··· EXTRACTED RECORDS ···

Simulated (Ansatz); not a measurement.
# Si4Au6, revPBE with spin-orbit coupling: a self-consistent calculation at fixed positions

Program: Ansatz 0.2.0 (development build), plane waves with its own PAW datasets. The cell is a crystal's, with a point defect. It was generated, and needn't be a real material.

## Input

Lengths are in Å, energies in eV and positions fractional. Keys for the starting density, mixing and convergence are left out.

···

BRIEF = Your output must be the lines of the material above, from the first through the line that contains "# Si4Au6, revPBE", copied exactly. Include both endpoints and nothing else.

ANSWER SECTION =
Simulated (Ansatz); not a measurement.
# Si4Au6, revPBE with spin-orbit coupling: a self-consistent calculation at fixed positions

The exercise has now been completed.